- _Brief_:
Only the lines from the start of the data through the one containing "Energy and stress" belong in your answer; return them exactly.

———
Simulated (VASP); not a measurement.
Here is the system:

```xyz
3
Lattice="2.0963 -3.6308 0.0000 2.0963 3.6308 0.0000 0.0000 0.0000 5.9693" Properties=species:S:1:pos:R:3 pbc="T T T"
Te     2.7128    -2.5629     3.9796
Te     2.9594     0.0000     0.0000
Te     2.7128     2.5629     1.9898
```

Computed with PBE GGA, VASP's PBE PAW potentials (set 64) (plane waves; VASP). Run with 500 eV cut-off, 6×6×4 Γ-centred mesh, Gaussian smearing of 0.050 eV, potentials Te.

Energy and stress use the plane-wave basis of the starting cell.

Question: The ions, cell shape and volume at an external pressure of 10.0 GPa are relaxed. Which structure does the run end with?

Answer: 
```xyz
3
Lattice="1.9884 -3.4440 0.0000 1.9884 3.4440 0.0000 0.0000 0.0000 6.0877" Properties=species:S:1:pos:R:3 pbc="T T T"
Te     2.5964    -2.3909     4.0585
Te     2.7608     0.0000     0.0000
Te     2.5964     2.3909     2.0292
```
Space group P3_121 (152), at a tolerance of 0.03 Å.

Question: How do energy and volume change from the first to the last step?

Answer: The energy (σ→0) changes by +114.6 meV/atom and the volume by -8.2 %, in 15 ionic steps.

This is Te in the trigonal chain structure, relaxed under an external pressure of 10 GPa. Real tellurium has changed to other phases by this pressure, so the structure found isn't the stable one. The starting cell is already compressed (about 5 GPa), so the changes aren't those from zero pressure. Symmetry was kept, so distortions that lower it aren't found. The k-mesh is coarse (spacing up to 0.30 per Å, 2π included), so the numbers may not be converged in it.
———

- _Reply_:
Simulated (VASP); not a measurement.
Here is the system:

```xyz
3
Lattice="2.0963 -3.6308 0.0000 2.0963 3.6308 0.0000 0.0000 0.0000 5.9693" Properties=species:S:1:pos:R:3 pbc="T T T"
Te     2.7128    -2.5629     3.9796
Te     2.9594     0.0000     0.0000
Te     2.7128     2.5629     1.9898
```

Computed with PBE GGA, VASP's PBE PAW potentials (set 64) (plane waves; VASP). Run with 500 eV cut-off, 6×6×4 Γ-centred mesh, Gaussian smearing of 0.050 eV, potentials Te.

Energy and stress use the plane-wave basis of the starting cell.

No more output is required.